• [Assignment] Print each line from the start of the records below up through the line where "### 1 The cell of the first run" is found, exactly as given.

• [Material provided]
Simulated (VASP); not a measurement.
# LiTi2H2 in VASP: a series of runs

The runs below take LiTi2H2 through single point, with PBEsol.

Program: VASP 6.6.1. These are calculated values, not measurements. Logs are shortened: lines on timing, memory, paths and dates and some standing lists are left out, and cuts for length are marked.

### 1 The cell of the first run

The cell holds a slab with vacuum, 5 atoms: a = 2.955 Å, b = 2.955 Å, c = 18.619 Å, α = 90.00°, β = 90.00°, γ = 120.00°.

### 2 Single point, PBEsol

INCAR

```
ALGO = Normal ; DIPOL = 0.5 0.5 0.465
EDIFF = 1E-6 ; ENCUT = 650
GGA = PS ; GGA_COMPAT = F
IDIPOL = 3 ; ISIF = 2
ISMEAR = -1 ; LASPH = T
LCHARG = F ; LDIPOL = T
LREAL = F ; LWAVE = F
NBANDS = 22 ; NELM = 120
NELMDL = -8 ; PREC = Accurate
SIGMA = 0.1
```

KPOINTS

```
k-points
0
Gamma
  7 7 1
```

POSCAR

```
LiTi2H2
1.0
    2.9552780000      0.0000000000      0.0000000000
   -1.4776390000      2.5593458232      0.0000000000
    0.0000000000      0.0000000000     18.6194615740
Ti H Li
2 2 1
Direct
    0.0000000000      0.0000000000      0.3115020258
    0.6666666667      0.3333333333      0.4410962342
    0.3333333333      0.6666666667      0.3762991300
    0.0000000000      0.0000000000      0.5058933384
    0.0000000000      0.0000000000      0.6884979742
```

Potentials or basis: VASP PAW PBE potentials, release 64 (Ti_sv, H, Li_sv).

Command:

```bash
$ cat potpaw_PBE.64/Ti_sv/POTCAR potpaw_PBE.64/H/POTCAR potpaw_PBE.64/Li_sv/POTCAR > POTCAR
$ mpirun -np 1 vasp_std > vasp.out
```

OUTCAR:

• [Answer space]
Simulated (VASP); not a measurement.
# LiTi2H2 in VASP: a series of runs

The runs below take LiTi2H2 through single point, with PBEsol.

Program: VASP 6.6.1. These are calculated values, not measurements. Logs are shortened: lines on timing, memory, paths and dates and some standing lists are left out, and cuts for length are marked.

### 1 The cell of the first run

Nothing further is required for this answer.